» Data to examine
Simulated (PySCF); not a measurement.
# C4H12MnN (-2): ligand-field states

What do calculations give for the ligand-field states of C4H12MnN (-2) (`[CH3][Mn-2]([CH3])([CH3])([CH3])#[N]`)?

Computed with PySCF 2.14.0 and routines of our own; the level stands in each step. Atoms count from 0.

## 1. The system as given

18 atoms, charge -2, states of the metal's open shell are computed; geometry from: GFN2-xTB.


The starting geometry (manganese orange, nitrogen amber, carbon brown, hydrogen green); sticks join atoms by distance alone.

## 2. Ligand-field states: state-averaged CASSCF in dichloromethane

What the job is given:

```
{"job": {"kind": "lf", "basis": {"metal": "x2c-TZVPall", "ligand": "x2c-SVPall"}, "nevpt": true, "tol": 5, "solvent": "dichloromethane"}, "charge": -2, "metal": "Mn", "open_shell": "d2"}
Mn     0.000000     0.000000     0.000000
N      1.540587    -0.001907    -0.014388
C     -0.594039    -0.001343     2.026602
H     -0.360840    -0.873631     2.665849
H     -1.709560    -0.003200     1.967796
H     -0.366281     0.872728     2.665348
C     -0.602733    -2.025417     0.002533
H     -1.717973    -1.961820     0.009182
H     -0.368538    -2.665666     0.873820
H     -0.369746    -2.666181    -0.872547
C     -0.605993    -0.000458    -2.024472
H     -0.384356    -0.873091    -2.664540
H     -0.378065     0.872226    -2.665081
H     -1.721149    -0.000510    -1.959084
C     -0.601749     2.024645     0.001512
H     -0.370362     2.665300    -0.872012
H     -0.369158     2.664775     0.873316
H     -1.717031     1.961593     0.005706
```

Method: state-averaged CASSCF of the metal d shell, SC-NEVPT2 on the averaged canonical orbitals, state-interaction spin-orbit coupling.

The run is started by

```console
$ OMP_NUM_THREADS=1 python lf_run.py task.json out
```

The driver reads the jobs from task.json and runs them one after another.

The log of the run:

» Work item
Quote the listing word for word from its first line through the line in which "## 1. The system as given" appears.

» Task solution
Simulated (PySCF); not a measurement.
# C4H12MnN (-2): ligand-field states

What do calculations give for the ligand-field states of C4H12MnN (-2) (`[CH3][Mn-2]([CH3])([CH3])([CH3])#[N]`)?

Computed with PySCF 2.14.0 and routines of our own; the level stands in each step. Atoms count from 0.

## 1. The system as given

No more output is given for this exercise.